=== Section Start ===

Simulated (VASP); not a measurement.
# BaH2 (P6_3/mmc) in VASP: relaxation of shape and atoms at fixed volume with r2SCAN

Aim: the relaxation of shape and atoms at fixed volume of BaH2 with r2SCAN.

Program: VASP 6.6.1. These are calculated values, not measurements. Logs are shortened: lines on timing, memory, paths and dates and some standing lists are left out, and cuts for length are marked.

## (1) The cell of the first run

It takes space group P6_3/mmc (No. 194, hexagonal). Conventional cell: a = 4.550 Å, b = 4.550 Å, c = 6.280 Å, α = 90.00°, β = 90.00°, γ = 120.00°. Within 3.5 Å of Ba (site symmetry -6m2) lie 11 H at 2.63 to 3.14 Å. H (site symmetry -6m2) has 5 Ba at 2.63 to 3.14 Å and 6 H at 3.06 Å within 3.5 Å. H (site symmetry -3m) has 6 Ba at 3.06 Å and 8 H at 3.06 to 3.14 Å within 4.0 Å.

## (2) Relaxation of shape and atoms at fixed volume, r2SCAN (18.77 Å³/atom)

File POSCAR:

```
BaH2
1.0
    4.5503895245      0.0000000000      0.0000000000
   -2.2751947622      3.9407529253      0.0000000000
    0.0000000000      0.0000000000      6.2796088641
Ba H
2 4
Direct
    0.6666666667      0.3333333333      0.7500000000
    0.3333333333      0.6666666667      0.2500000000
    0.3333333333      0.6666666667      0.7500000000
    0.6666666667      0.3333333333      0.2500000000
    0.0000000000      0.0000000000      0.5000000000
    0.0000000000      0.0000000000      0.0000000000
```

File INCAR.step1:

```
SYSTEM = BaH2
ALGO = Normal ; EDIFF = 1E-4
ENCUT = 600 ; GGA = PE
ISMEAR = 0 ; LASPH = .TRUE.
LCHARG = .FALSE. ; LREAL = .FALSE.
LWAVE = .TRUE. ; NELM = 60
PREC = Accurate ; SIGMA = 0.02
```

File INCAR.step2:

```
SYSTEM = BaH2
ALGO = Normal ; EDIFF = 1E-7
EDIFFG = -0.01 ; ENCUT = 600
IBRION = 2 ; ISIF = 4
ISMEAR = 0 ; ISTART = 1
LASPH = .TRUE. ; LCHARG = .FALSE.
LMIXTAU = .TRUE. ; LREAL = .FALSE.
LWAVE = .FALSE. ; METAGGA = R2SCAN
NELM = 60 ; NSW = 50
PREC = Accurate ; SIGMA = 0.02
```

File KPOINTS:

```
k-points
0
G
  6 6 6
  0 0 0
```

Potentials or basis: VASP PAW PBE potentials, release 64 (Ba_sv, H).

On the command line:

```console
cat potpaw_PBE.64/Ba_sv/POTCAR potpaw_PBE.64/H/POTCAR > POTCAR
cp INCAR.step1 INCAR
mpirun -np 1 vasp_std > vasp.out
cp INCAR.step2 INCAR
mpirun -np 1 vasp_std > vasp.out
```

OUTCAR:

=== Section End ===

▸ **REQUIRED ACTION**: Start at the first line of the material and transcribe each line exactly, stopping once the line containing "## (1) The cell of the first run" has been written.

▸ **WORKED SOLUTION**:
Simulated (VASP); not a measurement.
# BaH2 (P6_3/mmc) in VASP: relaxation of shape and atoms at fixed volume with r2SCAN

Aim: the relaxation of shape and atoms at fixed volume of BaH2 with r2SCAN.

Program: VASP 6.6.1. These are calculated values, not measurements. Logs are shortened: lines on timing, memory, paths and dates and some standing lists are left out, and cuts for length are marked.

## (1) The cell of the first run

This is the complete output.